■ **BRIEF**: Please print out every entry below, verbatim.

■ **EXTRACTED INFORMATION**:
--

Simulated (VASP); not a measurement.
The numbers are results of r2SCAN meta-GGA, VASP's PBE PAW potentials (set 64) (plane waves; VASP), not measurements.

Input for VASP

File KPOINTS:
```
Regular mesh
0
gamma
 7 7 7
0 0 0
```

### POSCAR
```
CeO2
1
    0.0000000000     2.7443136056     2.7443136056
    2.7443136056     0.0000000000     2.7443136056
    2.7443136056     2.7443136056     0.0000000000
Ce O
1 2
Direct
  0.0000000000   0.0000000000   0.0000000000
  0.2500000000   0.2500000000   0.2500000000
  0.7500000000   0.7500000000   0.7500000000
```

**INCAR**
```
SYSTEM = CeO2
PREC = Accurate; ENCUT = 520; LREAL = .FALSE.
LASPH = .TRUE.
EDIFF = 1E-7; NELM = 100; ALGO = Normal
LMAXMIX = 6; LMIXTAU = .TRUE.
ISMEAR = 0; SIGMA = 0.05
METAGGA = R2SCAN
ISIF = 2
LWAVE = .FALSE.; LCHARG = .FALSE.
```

--

■ **SOLUTION**:
Simulated (VASP); not a measurement.
The numbers are results of r2SCAN meta-GGA, VASP's PBE PAW potentials (set 64) (plane waves; VASP), not measurements.

Input for VASP

File KPOINTS:
```
Regular mesh
0
gamma
 7 7 7
0 0 0
```

### POSCAR
```
CeO2
1
    0.0000000000     2.7443136056     2.7443136056
    2.7443136056     0.0000000000     2.7443136056
    2.7443136056     2.7443136056     0.0000000000
Ce O
1 2
Direct
  0.0000000000   0.0000000000   0.0000000000
  0.2500000000   0.2500000000   0.2500000000
  0.7500000000   0.7500000000   0.7500000000
```

**INCAR**
```
SYSTEM = CeO2
PREC = Accurate; ENCUT = 520; LREAL = .FALSE.
LASPH = .TRUE.
EDIFF = 1E-7; NELM = 100; ALGO = Normal
LMAXMIX = 6; LMIXTAU = .TRUE.
ISMEAR = 0; SIGMA = 0.05
METAGGA = R2SCAN
ISIF = 2
LWAVE = .FALSE.; LCHARG = .FALSE.
```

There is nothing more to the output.